* [Task item] Would you restate the entries below word for word, starting at the first line and ending with the one that has "A series of runs on BaTiO3 (R3m)."?

* [Data for analysis]
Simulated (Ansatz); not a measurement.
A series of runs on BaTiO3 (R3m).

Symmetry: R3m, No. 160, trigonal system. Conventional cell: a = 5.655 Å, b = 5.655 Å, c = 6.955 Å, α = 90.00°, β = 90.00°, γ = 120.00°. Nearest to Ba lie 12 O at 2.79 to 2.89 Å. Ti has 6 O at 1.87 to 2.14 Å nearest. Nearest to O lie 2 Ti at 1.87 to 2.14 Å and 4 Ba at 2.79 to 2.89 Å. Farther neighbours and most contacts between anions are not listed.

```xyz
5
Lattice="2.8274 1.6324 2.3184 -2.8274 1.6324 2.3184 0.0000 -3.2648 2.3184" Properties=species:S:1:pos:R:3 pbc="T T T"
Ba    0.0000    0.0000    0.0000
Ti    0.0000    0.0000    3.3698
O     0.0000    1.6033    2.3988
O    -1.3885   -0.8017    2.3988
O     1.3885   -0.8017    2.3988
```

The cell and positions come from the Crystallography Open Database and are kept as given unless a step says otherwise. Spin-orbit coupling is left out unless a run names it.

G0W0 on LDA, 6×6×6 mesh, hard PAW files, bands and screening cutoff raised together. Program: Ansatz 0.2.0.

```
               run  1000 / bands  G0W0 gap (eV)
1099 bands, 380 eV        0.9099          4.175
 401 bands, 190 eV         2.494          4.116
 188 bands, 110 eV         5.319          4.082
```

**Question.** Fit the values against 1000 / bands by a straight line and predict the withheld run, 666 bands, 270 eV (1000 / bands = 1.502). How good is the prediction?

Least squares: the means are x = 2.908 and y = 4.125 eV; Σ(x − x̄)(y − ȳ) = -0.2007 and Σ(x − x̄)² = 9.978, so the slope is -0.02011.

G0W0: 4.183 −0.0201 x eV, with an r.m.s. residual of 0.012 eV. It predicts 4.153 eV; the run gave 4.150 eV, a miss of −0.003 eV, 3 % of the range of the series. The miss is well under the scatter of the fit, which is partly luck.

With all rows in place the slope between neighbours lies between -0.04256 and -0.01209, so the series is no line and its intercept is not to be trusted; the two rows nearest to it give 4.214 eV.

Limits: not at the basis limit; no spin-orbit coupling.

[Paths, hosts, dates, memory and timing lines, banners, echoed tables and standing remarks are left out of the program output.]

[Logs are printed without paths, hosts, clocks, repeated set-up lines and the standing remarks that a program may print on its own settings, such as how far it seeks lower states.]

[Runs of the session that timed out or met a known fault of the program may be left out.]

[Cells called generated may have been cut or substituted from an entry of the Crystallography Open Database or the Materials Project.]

* [Problem solution]
Simulated (Ansatz); not a measurement.
A series of runs on BaTiO3 (R3m).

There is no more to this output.